** ASSIGNED TASK **
Copy verbatim the block of lines in the entries below whose first line contains "Two geometries of" and whose last line contains "Which of the two is the end point?". Leave out all other lines.

+-------+

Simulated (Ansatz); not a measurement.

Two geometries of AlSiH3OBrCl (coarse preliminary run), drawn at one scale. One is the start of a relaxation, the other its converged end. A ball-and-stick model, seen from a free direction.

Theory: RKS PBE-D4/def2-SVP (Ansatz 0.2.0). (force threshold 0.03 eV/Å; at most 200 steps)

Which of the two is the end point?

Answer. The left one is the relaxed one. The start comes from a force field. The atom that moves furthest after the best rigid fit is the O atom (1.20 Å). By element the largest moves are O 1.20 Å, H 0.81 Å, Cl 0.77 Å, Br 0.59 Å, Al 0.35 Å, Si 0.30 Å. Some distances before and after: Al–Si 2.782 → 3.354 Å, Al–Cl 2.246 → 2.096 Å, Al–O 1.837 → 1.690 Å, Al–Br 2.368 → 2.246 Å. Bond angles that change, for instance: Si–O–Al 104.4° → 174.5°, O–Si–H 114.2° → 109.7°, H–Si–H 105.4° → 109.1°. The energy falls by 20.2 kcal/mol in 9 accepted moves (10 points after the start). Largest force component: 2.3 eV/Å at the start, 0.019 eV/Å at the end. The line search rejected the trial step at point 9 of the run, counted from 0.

+-------+

** RESPONSE AREA **
Two geometries of AlSiH3OBrCl (coarse preliminary run), drawn at one scale. One is the start of a relaxation, the other its converged end. A ball-and-stick model, seen from a free direction.

Theory: RKS PBE-D4/def2-SVP (Ansatz 0.2.0). (force threshold 0.03 eV/Å; at most 200 steps)

Which of the two is the end point?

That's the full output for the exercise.